* Action item *
All of the data that follows needs to be printed again, exactly as it reads.

# # # # #

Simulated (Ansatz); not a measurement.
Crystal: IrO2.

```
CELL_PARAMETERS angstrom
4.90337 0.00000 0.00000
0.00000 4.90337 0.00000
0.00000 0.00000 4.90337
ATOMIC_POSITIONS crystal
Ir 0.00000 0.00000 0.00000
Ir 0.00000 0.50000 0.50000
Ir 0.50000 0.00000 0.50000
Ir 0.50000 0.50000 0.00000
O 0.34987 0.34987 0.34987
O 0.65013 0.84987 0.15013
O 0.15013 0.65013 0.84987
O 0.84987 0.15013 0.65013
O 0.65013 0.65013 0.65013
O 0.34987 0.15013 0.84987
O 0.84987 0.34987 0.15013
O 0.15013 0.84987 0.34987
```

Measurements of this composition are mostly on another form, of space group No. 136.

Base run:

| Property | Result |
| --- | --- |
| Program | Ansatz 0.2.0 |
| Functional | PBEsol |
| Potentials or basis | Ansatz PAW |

# # # # #

* Exercise solution *
Simulated (Ansatz); not a measurement.
Crystal: IrO2.

```
CELL_PARAMETERS angstrom
4.90337 0.00000 0.00000
0.00000 4.90337 0.00000
0.00000 0.00000 4.90337
ATOMIC_POSITIONS crystal
Ir 0.00000 0.00000 0.00000
Ir 0.00000 0.50000 0.50000
Ir 0.50000 0.00000 0.50000
Ir 0.50000 0.50000 0.00000
O 0.34987 0.34987 0.34987
O 0.65013 0.84987 0.15013
O 0.15013 0.65013 0.84987
O 0.84987 0.15013 0.65013
O 0.65013 0.65013 0.65013
O 0.34987 0.15013 0.84987
O 0.84987 0.34987 0.15013
O 0.15013 0.84987 0.34987
```

Measurements of this composition are mostly on another form, of space group No. 136.

Base run:

| Property | Result |
| --- | --- |
| Program | Ansatz 0.2.0 |
| Functional | PBEsol |
| Potentials or basis | Ansatz PAW |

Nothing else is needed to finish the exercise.